EXERCISE DATA:
____________________

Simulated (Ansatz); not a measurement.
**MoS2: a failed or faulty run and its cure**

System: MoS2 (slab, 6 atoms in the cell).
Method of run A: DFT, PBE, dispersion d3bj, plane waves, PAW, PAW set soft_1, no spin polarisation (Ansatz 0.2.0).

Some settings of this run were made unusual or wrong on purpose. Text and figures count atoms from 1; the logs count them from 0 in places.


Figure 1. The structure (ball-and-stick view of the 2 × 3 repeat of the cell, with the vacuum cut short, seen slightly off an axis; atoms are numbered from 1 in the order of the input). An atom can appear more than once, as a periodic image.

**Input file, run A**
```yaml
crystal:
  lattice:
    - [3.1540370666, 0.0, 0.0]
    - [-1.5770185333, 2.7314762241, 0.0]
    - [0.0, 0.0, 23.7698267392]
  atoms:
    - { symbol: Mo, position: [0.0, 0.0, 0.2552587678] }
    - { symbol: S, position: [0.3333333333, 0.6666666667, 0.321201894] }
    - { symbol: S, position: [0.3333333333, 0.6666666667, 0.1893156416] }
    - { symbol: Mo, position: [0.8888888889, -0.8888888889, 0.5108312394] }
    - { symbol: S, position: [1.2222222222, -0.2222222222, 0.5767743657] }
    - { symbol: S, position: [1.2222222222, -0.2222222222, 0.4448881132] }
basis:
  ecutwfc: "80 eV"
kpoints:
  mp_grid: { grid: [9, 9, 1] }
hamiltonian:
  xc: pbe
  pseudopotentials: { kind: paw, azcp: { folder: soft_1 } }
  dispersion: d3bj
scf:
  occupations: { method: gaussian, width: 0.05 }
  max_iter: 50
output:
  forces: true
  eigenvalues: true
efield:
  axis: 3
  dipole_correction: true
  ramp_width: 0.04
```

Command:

____________________

EXERCISE:
Output only the lines from the top of the entries through the one holding "Method of run", copied exactly.

TASK RESPONSE:
Simulated (Ansatz); not a measurement.
**MoS2: a failed or faulty run and its cure**

System: MoS2 (slab, 6 atoms in the cell).
Method of run A: DFT, PBE, dispersion d3bj, plane waves, PAW, PAW set soft_1, no spin polarisation (Ansatz 0.2.0).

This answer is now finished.